■ ■ ■ ■ ■ ■ ■
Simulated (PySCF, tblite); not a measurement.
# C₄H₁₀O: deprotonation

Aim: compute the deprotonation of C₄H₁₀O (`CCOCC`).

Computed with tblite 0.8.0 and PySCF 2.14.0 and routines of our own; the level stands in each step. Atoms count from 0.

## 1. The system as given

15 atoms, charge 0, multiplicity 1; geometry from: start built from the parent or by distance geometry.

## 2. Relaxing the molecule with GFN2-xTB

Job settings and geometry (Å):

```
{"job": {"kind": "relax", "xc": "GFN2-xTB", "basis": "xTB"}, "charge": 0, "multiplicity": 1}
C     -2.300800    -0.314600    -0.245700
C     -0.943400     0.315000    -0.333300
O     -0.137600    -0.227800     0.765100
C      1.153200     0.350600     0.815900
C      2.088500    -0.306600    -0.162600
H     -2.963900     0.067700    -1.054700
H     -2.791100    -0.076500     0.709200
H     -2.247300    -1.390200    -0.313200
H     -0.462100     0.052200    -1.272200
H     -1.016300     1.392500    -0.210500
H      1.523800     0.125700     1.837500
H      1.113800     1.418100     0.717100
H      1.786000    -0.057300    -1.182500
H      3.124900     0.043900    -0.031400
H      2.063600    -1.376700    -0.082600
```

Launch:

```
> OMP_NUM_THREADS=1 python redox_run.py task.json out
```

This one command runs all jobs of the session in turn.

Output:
■ ■ ■ ■ ■ ■ ■

The response should hold exactly the lines starting at the line with "## 2. Relaxing the molecule with GFN2-xTB" and ending at the line with "This one command", and no other line of the material above.

■ ANSWER SECTION ■
## 2. Relaxing the molecule with GFN2-xTB

Job settings and geometry (Å):

```
{"job": {"kind": "relax", "xc": "GFN2-xTB", "basis": "xTB"}, "charge": 0, "multiplicity": 1}
C     -2.300800    -0.314600    -0.245700
C     -0.943400     0.315000    -0.333300
O     -0.137600    -0.227800     0.765100
C      1.153200     0.350600     0.815900
C      2.088500    -0.306600    -0.162600
H     -2.963900     0.067700    -1.054700
H     -2.791100    -0.076500     0.709200
H     -2.247300    -1.390200    -0.313200
H     -0.462100     0.052200    -1.272200
H     -1.016300     1.392500    -0.210500
H      1.523800     0.125700     1.837500
H      1.113800     1.418100     0.717100
H      1.786000    -0.057300    -1.182500
H      3.124900     0.043900    -0.031400
H      2.063600    -1.376700    -0.082600
```

Launch:

```
> OMP_NUM_THREADS=1 python redox_run.py task.json out
```

This one command runs all jobs of the session in turn.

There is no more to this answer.